- [PROVIDED RECORDS]:
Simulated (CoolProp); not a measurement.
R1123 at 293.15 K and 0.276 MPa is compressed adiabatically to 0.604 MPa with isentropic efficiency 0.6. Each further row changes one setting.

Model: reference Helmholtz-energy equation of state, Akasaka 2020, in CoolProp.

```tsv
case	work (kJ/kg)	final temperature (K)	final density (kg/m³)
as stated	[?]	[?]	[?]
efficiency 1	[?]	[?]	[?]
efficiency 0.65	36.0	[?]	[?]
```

- [REQUIRED ACTION]:
What you return should match the entries above exactly.

- [PROBLEM SOLUTION]:
Simulated (CoolProp); not a measurement.
R1123 at 293.15 K and 0.276 MPa is compressed adiabatically to 0.604 MPa with isentropic efficiency 0.6. Each further row changes one setting.

Model: reference Helmholtz-energy equation of state, Akasaka 2020, in CoolProp.

```tsv
case	work (kJ/kg)	final temperature (K)	final density (kg/m³)
as stated	[?]	[?]	[?]
efficiency 1	[?]	[?]	[?]
efficiency 0.65	36.0	[?]	[?]
```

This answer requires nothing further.